### Assigned task
From the data below, retype exactly the lines starting with the one that contains "All values are" and ending with the one that contains "Boric_acid,s from water", both included.

══ Information shown ══
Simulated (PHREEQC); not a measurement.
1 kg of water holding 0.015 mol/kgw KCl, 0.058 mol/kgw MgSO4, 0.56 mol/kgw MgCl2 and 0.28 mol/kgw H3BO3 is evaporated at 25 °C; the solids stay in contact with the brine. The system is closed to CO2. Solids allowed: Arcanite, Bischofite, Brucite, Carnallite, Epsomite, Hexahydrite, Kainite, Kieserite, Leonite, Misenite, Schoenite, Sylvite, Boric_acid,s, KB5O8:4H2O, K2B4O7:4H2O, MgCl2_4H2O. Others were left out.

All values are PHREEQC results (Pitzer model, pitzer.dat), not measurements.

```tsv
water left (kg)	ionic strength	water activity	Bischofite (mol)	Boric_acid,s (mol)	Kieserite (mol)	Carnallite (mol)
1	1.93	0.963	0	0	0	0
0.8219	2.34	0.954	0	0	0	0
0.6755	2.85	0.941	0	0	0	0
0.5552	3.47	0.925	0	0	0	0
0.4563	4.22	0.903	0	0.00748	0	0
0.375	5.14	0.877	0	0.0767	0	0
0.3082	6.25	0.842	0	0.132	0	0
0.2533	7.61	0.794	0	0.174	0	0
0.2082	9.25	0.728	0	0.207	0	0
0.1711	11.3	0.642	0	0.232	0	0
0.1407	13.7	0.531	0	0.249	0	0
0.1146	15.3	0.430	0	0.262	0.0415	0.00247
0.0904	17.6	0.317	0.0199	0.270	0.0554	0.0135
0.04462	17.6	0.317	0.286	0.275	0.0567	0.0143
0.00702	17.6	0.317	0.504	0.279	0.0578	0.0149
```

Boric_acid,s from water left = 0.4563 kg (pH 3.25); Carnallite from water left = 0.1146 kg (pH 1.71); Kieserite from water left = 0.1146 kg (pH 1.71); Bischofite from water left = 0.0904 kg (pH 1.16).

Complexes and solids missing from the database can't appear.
═══

### Response box
All values are PHREEQC results (Pitzer model, pitzer.dat), not measurements.

```tsv
water left (kg)	ionic strength	water activity	Bischofite (mol)	Boric_acid,s (mol)	Kieserite (mol)	Carnallite (mol)
1	1.93	0.963	0	0	0	0
0.8219	2.34	0.954	0	0	0	0
0.6755	2.85	0.941	0	0	0	0
0.5552	3.47	0.925	0	0	0	0
0.4563	4.22	0.903	0	0.00748	0	0
0.375	5.14	0.877	0	0.0767	0	0
0.3082	6.25	0.842	0	0.132	0	0
0.2533	7.61	0.794	0	0.174	0	0
0.2082	9.25	0.728	0	0.207	0	0
0.1711	11.3	0.642	0	0.232	0	0
0.1407	13.7	0.531	0	0.249	0	0
0.1146	15.3	0.430	0	0.262	0.0415	0.00247
0.0904	17.6	0.317	0.0199	0.270	0.0554	0.0135
0.04462	17.6	0.317	0.286	0.275	0.0567	0.0143
0.00702	17.6	0.317	0.504	0.279	0.0578	0.0149
```

Boric_acid,s from water left = 0.4563 kg (pH 3.25); Carnallite from water left = 0.1146 kg (pH 1.71); Kieserite from water left = 0.1146 kg (pH 1.71); Bischofite from water left = 0.0904 kg (pH 1.16).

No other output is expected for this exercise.